Reproduce all entries word for word.

::::

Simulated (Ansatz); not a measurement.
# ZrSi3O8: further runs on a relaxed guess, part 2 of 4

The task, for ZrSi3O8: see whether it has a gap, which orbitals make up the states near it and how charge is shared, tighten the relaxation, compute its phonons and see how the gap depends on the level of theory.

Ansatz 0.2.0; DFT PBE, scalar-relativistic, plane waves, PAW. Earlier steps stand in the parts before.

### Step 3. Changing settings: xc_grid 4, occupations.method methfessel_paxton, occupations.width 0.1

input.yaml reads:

::::

§ **SOLUTION**
Simulated (Ansatz); not a measurement.
# ZrSi3O8: further runs on a relaxed guess, part 2 of 4

The task, for ZrSi3O8: see whether it has a gap, which orbitals make up the states near it and how charge is shared, tighten the relaxation, compute its phonons and see how the gap depends on the level of theory.

Ansatz 0.2.0; DFT PBE, scalar-relativistic, plane waves, PAW. Earlier steps stand in the parts before.

### Step 3. Changing settings: xc_grid 4, occupations.method methfessel_paxton, occupations.width 0.1

input.yaml reads:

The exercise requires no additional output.